**SUPPLIED MATERIAL:**
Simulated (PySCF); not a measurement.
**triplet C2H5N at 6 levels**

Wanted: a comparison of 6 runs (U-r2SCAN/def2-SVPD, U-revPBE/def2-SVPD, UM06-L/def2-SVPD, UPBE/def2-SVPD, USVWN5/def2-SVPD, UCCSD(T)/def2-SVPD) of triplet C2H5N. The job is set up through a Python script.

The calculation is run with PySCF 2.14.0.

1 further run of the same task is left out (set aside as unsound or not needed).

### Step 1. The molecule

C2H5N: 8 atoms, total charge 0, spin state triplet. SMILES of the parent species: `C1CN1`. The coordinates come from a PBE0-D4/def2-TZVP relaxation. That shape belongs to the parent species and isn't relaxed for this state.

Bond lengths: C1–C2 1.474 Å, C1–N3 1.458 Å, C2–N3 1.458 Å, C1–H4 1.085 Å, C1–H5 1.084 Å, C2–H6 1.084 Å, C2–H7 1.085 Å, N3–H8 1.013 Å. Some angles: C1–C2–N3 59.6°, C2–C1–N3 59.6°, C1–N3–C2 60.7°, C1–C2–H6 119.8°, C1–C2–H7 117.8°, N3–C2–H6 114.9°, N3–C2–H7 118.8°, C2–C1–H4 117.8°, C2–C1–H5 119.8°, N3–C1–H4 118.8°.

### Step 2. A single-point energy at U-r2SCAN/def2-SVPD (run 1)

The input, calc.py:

**WORK TASK:** Reproduce the material above exactly, beginning at its first line and ending with the line that holds "C2H5N: 8 atoms, total". Include nothing else.

**RESPONSE:**
Simulated (PySCF); not a measurement.
**triplet C2H5N at 6 levels**

Wanted: a comparison of 6 runs (U-r2SCAN/def2-SVPD, U-revPBE/def2-SVPD, UM06-L/def2-SVPD, UPBE/def2-SVPD, USVWN5/def2-SVPD, UCCSD(T)/def2-SVPD) of triplet C2H5N. The job is set up through a Python script.

The calculation is run with PySCF 2.14.0.

1 further run of the same task is left out (set aside as unsound or not needed).

### Step 1. The molecule

C2H5N: 8 atoms, total charge 0, spin state triplet. SMILES of the parent species: `C1CN1`. The coordinates come from a PBE0-D4/def2-TZVP relaxation. That shape belongs to the parent species and isn't relaxed for this state.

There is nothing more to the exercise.